* Task item
Restate exactly the lines from the top of the listing below to the line containing "The geometry was"; the remaining lines are not wanted.

* Extracted data
◇ ◇ ◇
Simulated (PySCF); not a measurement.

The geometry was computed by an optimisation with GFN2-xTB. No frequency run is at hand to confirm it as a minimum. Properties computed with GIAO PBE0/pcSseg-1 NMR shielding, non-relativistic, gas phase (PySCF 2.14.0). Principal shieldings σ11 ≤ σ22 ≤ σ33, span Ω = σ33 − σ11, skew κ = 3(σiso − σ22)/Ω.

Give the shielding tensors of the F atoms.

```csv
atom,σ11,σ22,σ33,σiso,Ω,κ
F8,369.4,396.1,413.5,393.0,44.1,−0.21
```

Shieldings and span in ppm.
◇ ◇ ◇

* Task result
Simulated (PySCF); not a measurement.

The geometry was computed by an optimisation with GFN2-xTB. No frequency run is at hand to confirm it as a minimum. Properties computed with GIAO PBE0/pcSseg-1 NMR shielding, non-relativistic, gas phase (PySCF 2.14.0). Principal shieldings σ11 ≤ σ22 ≤ σ33, span Ω = σ33 − σ11, skew κ = 3(σiso − σ22)/Ω.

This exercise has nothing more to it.